■ EXERCISE
Take the records below and write them out again exactly.

——————

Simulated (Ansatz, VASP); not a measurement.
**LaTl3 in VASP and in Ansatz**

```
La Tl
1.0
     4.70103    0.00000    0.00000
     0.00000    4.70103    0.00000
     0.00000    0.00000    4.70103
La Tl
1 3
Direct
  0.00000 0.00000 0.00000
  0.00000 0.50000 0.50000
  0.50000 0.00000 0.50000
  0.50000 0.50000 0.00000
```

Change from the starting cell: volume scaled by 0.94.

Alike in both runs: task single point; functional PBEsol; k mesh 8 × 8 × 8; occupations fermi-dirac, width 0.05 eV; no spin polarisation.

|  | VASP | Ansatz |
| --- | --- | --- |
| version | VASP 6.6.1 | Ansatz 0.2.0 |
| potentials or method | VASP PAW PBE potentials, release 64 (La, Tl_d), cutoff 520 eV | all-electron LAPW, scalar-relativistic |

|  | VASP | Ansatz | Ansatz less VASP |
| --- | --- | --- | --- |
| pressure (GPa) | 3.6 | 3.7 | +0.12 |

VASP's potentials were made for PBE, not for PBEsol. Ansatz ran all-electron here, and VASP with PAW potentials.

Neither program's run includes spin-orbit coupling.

——————

■ PROBLEM SOLUTION
Simulated (Ansatz, VASP); not a measurement.
**LaTl3 in VASP and in Ansatz**

```
La Tl
1.0
     4.70103    0.00000    0.00000
     0.00000    4.70103    0.00000
     0.00000    0.00000    4.70103
La Tl
1 3
Direct
  0.00000 0.00000 0.00000
  0.00000 0.50000 0.50000
  0.50000 0.00000 0.50000
  0.50000 0.50000 0.00000
```

Change from the starting cell: volume scaled by 0.94.

Alike in both runs: task single point; functional PBEsol; k mesh 8 × 8 × 8; occupations fermi-dirac, width 0.05 eV; no spin polarisation.

|  | VASP | Ansatz |
| --- | --- | --- |
| version | VASP 6.6.1 | Ansatz 0.2.0 |
| potentials or method | VASP PAW PBE potentials, release 64 (La, Tl_d), cutoff 520 eV | all-electron LAPW, scalar-relativistic |

|  | VASP | Ansatz | Ansatz less VASP |
| --- | --- | --- | --- |
| pressure (GPa) | 3.6 | 3.7 | +0.12 |

VASP's potentials were made for PBE, not for PBEsol. Ansatz ran all-electron here, and VASP with PAW potentials.

Neither program's run includes spin-orbit coupling.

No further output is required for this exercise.